• Requirement:
The data is to be reproduced in full and without error.

• Data extracts:
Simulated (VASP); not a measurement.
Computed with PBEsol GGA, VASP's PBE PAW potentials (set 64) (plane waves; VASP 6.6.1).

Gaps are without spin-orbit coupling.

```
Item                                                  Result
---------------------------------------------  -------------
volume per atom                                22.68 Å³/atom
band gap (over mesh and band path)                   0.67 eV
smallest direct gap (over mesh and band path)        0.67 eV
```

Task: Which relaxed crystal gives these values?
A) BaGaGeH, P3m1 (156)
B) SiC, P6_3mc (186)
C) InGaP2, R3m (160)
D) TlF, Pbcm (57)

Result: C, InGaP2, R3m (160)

• Task response:
Simulated (VASP); not a measurement.
Computed with PBEsol GGA, VASP's PBE PAW potentials (set 64) (plane waves; VASP 6.6.1).

Gaps are without spin-orbit coupling.

```
Item                                                  Result
---------------------------------------------  -------------
volume per atom                                22.68 Å³/atom
band gap (over mesh and band path)                   0.67 eV
smallest direct gap (over mesh and band path)        0.67 eV
```

Task: Which relaxed crystal gives these values?
A) BaGaGeH, P3m1 (156)
B) SiC, P6_3mc (186)
C) InGaP2, R3m (160)
D) TlF, Pbcm (57)

Result: C, InGaP2, R3m (160)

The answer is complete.